■ Data shown:
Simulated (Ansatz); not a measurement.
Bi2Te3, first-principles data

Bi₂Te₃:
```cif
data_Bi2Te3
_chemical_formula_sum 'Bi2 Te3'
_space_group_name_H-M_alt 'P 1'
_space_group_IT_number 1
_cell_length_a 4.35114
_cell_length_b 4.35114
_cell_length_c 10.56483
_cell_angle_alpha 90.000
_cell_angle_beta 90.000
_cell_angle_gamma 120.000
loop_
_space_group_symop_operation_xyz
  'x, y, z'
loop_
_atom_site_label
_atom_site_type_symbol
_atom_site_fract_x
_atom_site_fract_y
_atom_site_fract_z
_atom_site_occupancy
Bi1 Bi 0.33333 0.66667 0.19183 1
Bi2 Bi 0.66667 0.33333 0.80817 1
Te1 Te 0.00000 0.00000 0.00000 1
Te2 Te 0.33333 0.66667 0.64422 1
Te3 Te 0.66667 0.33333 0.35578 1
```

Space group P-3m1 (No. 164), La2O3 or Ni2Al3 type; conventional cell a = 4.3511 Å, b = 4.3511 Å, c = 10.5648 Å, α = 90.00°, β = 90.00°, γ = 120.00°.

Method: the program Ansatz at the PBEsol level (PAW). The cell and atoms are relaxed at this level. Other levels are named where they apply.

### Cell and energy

■ Work request: Output all of the records above exactly as they appear.

■ Response:
Simulated (Ansatz); not a measurement.
Bi2Te3, first-principles data

Bi₂Te₃:
```cif
data_Bi2Te3
_chemical_formula_sum 'Bi2 Te3'
_space_group_name_H-M_alt 'P 1'
_space_group_IT_number 1
_cell_length_a 4.35114
_cell_length_b 4.35114
_cell_length_c 10.56483
_cell_angle_alpha 90.000
_cell_angle_beta 90.000
_cell_angle_gamma 120.000
loop_
_space_group_symop_operation_xyz
  'x, y, z'
loop_
_atom_site_label
_atom_site_type_symbol
_atom_site_fract_x
_atom_site_fract_y
_atom_site_fract_z
_atom_site_occupancy
Bi1 Bi 0.33333 0.66667 0.19183 1
Bi2 Bi 0.66667 0.33333 0.80817 1
Te1 Te 0.00000 0.00000 0.00000 1
Te2 Te 0.33333 0.66667 0.64422 1
Te3 Te 0.66667 0.33333 0.35578 1
```

Space group P-3m1 (No. 164), La2O3 or Ni2Al3 type; conventional cell a = 4.3511 Å, b = 4.3511 Å, c = 10.5648 Å, α = 90.00°, β = 90.00°, γ = 120.00°.

Method: the program Ansatz at the PBEsol level (PAW). The cell and atoms are relaxed at this level. Other levels are named where they apply.

### Cell and energy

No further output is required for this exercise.